- **Data shown**
# # #

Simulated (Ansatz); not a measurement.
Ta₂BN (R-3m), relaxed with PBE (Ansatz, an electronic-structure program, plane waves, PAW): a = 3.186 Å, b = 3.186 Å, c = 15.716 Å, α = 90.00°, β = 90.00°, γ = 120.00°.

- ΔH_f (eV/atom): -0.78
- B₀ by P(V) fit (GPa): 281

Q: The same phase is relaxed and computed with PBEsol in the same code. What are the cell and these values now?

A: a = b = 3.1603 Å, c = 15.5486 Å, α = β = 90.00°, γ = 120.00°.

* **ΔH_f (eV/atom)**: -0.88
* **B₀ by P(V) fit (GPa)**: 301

# # #

Write out every entry above exactly as given.

Simulated (Ansatz); not a measurement.
Ta₂BN (R-3m), relaxed with PBE (Ansatz, an electronic-structure program, plane waves, PAW): a = 3.186 Å, b = 3.186 Å, c = 15.716 Å, α = 90.00°, β = 90.00°, γ = 120.00°.

- ΔH_f (eV/atom): -0.78
- B₀ by P(V) fit (GPa): 281

Q: The same phase is relaxed and computed with PBEsol in the same code. What are the cell and these values now?

A: a = b = 3.1603 Å, c = 15.5486 Å, α = β = 90.00°, γ = 120.00°.

* **ΔH_f (eV/atom)**: -0.88
* **B₀ by P(V) fit (GPa)**: 301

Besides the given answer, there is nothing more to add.